> _Work request_: The records below need copying. Match each line exactly.

· · · · ·
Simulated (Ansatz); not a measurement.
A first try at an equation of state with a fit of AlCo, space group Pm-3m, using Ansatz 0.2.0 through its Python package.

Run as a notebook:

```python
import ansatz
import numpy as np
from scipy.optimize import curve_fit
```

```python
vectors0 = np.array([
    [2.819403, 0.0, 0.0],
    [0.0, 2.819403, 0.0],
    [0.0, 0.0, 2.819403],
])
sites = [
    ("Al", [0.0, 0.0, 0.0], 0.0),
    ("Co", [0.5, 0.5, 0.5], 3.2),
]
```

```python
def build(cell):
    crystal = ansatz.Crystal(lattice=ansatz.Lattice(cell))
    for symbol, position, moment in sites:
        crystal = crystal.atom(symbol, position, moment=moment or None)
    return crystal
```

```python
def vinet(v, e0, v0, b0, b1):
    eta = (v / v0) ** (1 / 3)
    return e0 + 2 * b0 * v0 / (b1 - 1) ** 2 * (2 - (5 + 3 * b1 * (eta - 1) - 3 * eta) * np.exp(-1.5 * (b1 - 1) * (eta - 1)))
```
· · · · ·

> _Response area_:
Simulated (Ansatz); not a measurement.
A first try at an equation of state with a fit of AlCo, space group Pm-3m, using Ansatz 0.2.0 through its Python package.

Run as a notebook:

```python
import ansatz
import numpy as np
from scipy.optimize import curve_fit
```

```python
vectors0 = np.array([
    [2.819403, 0.0, 0.0],
    [0.0, 2.819403, 0.0],
    [0.0, 0.0, 2.819403],
])
sites = [
    ("Al", [0.0, 0.0, 0.0], 0.0),
    ("Co", [0.5, 0.5, 0.5], 3.2),
]
```

```python
def build(cell):
    crystal = ansatz.Crystal(lattice=ansatz.Lattice(cell))
    for symbol, position, moment in sites:
        crystal = crystal.atom(symbol, position, moment=moment or None)
    return crystal
```

```python
def vinet(v, e0, v0, b0, b1):
    eta = (v / v0) ** (1 / 3)
    return e0 + 2 * b0 * v0 / (b1 - 1) ** 2 * (2 - (5 + 3 * b1 * (eta - 1) - 3 * eta) * np.exp(-1.5 * (b1 - 1) * (eta - 1)))
```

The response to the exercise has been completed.